---+---

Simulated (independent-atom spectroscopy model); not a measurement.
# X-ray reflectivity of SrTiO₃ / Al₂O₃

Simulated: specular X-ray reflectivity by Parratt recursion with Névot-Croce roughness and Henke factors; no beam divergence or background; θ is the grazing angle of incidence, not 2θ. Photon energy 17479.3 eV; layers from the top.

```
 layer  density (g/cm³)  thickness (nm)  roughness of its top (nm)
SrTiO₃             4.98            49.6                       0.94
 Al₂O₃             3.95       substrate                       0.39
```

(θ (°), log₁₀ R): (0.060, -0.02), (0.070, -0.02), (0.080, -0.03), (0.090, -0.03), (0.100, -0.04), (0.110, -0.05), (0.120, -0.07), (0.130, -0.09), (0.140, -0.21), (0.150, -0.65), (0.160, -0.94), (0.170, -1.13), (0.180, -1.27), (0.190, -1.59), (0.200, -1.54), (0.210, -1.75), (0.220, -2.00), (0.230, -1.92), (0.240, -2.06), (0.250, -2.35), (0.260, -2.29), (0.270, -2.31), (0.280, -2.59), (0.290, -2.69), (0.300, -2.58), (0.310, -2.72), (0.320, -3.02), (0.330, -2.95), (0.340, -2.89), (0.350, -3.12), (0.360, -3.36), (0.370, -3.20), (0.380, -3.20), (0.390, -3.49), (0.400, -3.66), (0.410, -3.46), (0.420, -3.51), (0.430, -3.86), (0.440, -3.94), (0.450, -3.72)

---+---

Brief - Both the first line of the records above and the line containing "# X-ray reflectivity of SrTiO₃ / Al₂O₃" are to be transcribed exactly, together with every line between them, and nothing else.

Response -
Simulated (independent-atom spectroscopy model); not a measurement.
# X-ray reflectivity of SrTiO₃ / Al₂O₃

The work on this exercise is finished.